## DATASET
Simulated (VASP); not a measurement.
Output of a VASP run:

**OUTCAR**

## TASK ITEM
Give the complete material back, word for word.

## WRITTEN ANSWER
Simulated (VASP); not a measurement.
Output of a VASP run:

**OUTCAR**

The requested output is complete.